Below are some records. Print exactly the lines between the one holding "Referencing at the" and the one holding "The others: C1COCOC1", inclusive, and nothing else.

..........

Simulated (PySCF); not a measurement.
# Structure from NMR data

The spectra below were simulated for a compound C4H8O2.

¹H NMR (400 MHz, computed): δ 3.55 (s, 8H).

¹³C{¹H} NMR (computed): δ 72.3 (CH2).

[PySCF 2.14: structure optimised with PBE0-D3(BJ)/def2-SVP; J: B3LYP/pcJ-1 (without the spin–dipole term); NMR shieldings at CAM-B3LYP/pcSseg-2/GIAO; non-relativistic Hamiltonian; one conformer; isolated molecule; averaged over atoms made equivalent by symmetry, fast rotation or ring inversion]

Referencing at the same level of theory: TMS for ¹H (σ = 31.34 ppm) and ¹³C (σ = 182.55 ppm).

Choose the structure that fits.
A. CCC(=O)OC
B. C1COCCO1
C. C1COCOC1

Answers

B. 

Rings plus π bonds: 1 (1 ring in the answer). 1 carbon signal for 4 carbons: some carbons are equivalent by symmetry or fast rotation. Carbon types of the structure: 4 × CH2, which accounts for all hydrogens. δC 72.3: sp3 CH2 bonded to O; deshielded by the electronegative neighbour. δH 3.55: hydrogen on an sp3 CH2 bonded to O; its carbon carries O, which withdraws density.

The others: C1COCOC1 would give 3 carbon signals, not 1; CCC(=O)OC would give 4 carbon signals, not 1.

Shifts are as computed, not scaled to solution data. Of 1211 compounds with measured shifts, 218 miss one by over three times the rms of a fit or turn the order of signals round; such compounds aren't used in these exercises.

..........

• **EXERCISE RESULT**
Referencing at the same level of theory: TMS for ¹H (σ = 31.34 ppm) and ¹³C (σ = 182.55 ppm).

Choose the structure that fits.
A. CCC(=O)OC
B. C1COCCO1
C. C1COCOC1

Answers

B. 

Rings plus π bonds: 1 (1 ring in the answer). 1 carbon signal for 4 carbons: some carbons are equivalent by symmetry or fast rotation. Carbon types of the structure: 4 × CH2, which accounts for all hydrogens. δC 72.3: sp3 CH2 bonded to O; deshielded by the electronegative neighbour. δH 3.55: hydrogen on an sp3 CH2 bonded to O; its carbon carries O, which withdraws density.

The others: C1COCOC1 would give 3 carbon signals, not 1; CCC(=O)OC would give 4 carbon signals, not 1.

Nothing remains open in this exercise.